..........

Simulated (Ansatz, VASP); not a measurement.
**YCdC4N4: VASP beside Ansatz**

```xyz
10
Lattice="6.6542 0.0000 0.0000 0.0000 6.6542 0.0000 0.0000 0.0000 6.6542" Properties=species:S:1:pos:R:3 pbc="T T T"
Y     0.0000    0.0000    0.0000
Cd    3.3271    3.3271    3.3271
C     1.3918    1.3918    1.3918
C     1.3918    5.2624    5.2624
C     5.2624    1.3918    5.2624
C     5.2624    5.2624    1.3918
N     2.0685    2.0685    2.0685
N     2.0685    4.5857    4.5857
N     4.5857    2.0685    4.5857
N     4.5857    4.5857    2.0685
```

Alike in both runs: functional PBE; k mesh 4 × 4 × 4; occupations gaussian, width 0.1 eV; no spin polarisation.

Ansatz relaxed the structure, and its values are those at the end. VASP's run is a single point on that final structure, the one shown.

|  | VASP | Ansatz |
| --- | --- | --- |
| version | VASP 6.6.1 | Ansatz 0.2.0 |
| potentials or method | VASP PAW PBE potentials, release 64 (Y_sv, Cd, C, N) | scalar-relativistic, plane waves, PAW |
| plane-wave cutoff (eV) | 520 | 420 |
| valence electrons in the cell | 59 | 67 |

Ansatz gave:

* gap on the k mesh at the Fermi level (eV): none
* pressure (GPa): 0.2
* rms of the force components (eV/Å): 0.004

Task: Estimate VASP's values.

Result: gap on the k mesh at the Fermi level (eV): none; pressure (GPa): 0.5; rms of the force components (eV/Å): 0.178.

..........

▶ **Exercise**
All records above need to be set down again exactly as written.

▶ **Reply**
Simulated (Ansatz, VASP); not a measurement.
**YCdC4N4: VASP beside Ansatz**

```xyz
10
Lattice="6.6542 0.0000 0.0000 0.0000 6.6542 0.0000 0.0000 0.0000 6.6542" Properties=species:S:1:pos:R:3 pbc="T T T"
Y     0.0000    0.0000    0.0000
Cd    3.3271    3.3271    3.3271
C     1.3918    1.3918    1.3918
C     1.3918    5.2624    5.2624
C     5.2624    1.3918    5.2624
C     5.2624    5.2624    1.3918
N     2.0685    2.0685    2.0685
N     2.0685    4.5857    4.5857
N     4.5857    2.0685    4.5857
N     4.5857    4.5857    2.0685
```

Alike in both runs: functional PBE; k mesh 4 × 4 × 4; occupations gaussian, width 0.1 eV; no spin polarisation.

Ansatz relaxed the structure, and its values are those at the end. VASP's run is a single point on that final structure, the one shown.

|  | VASP | Ansatz |
| --- | --- | --- |
| version | VASP 6.6.1 | Ansatz 0.2.0 |
| potentials or method | VASP PAW PBE potentials, release 64 (Y_sv, Cd, C, N) | scalar-relativistic, plane waves, PAW |
| plane-wave cutoff (eV) | 520 | 420 |
| valence electrons in the cell | 59 | 67 |

Ansatz gave:

* gap on the k mesh at the Fermi level (eV): none
* pressure (GPa): 0.2
* rms of the force components (eV/Å): 0.004

Task: Estimate VASP's values.

Result: gap on the k mesh at the Fermi level (eV): none; pressure (GPa): 0.5; rms of the force components (eV/Å): 0.178.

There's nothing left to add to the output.